▶ DATASET EXCERPTS:
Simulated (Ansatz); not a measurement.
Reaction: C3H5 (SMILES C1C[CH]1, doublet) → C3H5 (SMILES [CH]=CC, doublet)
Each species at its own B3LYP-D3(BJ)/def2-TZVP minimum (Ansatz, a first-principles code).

▶ REQUIRED ACTION: Your job is to print all of the material again, word for word.

▶ WRITTEN REPLY:
Simulated (Ansatz); not a measurement.
Reaction: C3H5 (SMILES C1C[CH]1, doublet) → C3H5 (SMILES [CH]=CC, doublet)
Each species at its own B3LYP-D3(BJ)/def2-TZVP minimum (Ansatz, a first-principles code).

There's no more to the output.